### Records shown
------------------------

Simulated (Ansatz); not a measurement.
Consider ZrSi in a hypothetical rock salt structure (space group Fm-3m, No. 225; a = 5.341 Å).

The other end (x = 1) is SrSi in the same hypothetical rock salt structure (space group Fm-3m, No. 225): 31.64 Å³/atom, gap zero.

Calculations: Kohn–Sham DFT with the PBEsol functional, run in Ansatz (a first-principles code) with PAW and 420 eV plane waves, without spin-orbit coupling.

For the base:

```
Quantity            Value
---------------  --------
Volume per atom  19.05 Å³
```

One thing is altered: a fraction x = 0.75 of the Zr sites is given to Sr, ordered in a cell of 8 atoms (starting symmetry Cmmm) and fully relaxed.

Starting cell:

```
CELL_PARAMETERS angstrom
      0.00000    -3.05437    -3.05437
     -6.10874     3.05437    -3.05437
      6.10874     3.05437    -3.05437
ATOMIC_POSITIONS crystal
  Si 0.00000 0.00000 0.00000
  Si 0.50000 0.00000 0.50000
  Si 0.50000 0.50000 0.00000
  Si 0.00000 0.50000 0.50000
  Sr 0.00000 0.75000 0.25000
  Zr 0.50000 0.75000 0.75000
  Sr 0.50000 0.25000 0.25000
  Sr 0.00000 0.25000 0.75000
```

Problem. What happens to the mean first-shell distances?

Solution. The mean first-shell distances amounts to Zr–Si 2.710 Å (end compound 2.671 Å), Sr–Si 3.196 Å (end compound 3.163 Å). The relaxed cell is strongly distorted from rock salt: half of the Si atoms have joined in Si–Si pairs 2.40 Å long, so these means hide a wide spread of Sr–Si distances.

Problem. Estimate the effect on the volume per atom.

------------------------

### Requirement
Taking the material above, extract exactly and only the lines from the line with "Consider ZrSi in" to the line with "Calculations: Kohn–Sham DFT", inclusive of both.

### Your solution
Consider ZrSi in a hypothetical rock salt structure (space group Fm-3m, No. 225; a = 5.341 Å).

The other end (x = 1) is SrSi in the same hypothetical rock salt structure (space group Fm-3m, No. 225): 31.64 Å³/atom, gap zero.

Calculations: Kohn–Sham DFT with the PBEsol functional, run in Ansatz (a first-principles code) with PAW and 420 eV plane waves, without spin-orbit coupling.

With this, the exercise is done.